--- DATA FOR ANALYSIS Enclosed Below ---

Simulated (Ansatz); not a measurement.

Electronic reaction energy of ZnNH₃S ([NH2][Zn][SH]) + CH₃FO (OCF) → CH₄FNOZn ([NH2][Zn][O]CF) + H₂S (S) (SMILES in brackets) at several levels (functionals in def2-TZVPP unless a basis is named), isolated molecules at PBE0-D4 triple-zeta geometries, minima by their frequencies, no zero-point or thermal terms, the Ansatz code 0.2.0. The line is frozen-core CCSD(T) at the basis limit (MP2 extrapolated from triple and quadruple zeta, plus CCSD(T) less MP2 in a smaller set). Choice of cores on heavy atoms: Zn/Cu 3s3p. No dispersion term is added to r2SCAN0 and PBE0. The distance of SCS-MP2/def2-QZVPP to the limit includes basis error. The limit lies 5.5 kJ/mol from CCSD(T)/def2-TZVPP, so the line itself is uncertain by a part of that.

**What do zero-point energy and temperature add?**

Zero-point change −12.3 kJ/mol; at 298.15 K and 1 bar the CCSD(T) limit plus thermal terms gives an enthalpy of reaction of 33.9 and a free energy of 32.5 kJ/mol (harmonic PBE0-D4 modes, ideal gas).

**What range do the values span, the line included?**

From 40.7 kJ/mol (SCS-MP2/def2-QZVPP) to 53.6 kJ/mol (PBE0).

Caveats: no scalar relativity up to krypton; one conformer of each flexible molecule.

--- End of Enclosed DATA FOR ANALYSIS ---

WORK INSTRUCTION
Exact copies of all entries are what's needed here.

EXERCISE ANSWER
Simulated (Ansatz); not a measurement.

Electronic reaction energy of ZnNH₃S ([NH2][Zn][SH]) + CH₃FO (OCF) → CH₄FNOZn ([NH2][Zn][O]CF) + H₂S (S) (SMILES in brackets) at several levels (functionals in def2-TZVPP unless a basis is named), isolated molecules at PBE0-D4 triple-zeta geometries, minima by their frequencies, no zero-point or thermal terms, the Ansatz code 0.2.0. The line is frozen-core CCSD(T) at the basis limit (MP2 extrapolated from triple and quadruple zeta, plus CCSD(T) less MP2 in a smaller set). Choice of cores on heavy atoms: Zn/Cu 3s3p. No dispersion term is added to r2SCAN0 and PBE0. The distance of SCS-MP2/def2-QZVPP to the limit includes basis error. The limit lies 5.5 kJ/mol from CCSD(T)/def2-TZVPP, so the line itself is uncertain by a part of that.

**What do zero-point energy and temperature add?**

Zero-point change −12.3 kJ/mol; at 298.15 K and 1 bar the CCSD(T) limit plus thermal terms gives an enthalpy of reaction of 33.9 and a free energy of 32.5 kJ/mol (harmonic PBE0-D4 modes, ideal gas).

**What range do the values span, the line included?**

From 40.7 kJ/mol (SCS-MP2/def2-QZVPP) to 53.6 kJ/mol (PBE0).

Caveats: no scalar relativity up to krypton; one conformer of each flexible molecule.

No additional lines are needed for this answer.